------------------------------

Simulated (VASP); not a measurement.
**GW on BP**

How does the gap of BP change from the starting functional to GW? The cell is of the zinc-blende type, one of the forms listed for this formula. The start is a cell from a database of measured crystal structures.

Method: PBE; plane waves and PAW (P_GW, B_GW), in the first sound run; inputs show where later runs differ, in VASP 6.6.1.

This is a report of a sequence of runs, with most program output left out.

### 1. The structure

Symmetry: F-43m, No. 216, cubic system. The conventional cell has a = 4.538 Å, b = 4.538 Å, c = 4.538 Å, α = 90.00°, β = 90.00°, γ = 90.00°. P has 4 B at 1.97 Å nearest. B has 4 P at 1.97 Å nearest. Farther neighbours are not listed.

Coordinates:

------------------------------

ASSIGNED TASK → Copy all records verbatim.

WRITTEN ANSWER →
Simulated (VASP); not a measurement.
**GW on BP**

How does the gap of BP change from the starting functional to GW? The cell is of the zinc-blende type, one of the forms listed for this formula. The start is a cell from a database of measured crystal structures.

Method: PBE; plane waves and PAW (P_GW, B_GW), in the first sound run; inputs show where later runs differ, in VASP 6.6.1.

This is a report of a sequence of runs, with most program output left out.

### 1. The structure

Symmetry: F-43m, No. 216, cubic system. The conventional cell has a = 4.538 Å, b = 4.538 Å, c = 4.538 Å, α = 90.00°, β = 90.00°, γ = 90.00°. P has 4 B at 1.97 Å nearest. B has 4 P at 1.97 Å nearest. Farther neighbours are not listed.

Coordinates:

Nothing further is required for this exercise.